——————————

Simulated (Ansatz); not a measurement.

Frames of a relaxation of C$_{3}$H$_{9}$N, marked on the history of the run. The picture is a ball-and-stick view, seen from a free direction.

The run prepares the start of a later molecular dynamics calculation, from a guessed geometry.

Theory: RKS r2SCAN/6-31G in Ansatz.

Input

——————————

▶ _ACTIVITY_
Write out all the data again, exactly as it appears.

▶ _TASK RESULT_
Simulated (Ansatz); not a measurement.

Frames of a relaxation of C$_{3}$H$_{9}$N, marked on the history of the run. The picture is a ball-and-stick view, seen from a free direction.

The run prepares the start of a later molecular dynamics calculation, from a guessed geometry.

Theory: RKS r2SCAN/6-31G in Ansatz.

Input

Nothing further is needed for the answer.